Starting at the first line of the data below, retype every line up to and including the one containing "# Tb4Pd4Si4, r2SCAN: a".

☆ ☆ ☆
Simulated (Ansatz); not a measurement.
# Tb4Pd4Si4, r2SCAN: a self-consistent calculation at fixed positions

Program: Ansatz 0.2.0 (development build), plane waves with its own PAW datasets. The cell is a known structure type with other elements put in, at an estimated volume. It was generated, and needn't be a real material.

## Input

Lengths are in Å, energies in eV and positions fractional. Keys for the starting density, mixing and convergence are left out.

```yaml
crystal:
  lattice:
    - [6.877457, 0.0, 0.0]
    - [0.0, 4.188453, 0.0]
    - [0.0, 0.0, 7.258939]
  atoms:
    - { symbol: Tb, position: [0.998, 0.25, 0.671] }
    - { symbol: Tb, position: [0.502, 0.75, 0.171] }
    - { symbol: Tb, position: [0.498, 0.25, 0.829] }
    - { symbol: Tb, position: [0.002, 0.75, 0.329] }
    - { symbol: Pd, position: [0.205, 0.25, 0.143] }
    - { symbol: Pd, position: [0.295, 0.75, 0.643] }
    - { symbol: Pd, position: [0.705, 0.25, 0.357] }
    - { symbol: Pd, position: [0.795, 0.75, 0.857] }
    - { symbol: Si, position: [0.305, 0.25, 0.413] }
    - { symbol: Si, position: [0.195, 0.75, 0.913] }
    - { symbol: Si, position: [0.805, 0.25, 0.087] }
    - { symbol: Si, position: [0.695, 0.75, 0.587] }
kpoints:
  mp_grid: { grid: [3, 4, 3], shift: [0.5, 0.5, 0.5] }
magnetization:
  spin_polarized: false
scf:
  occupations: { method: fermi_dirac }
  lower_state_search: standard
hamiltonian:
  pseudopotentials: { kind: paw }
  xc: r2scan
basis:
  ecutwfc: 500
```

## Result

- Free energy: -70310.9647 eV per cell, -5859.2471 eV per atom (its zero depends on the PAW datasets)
☆ ☆ ☆

Response area
Simulated (Ansatz); not a measurement.
# Tb4Pd4Si4, r2SCAN: a self-consistent calculation at fixed positions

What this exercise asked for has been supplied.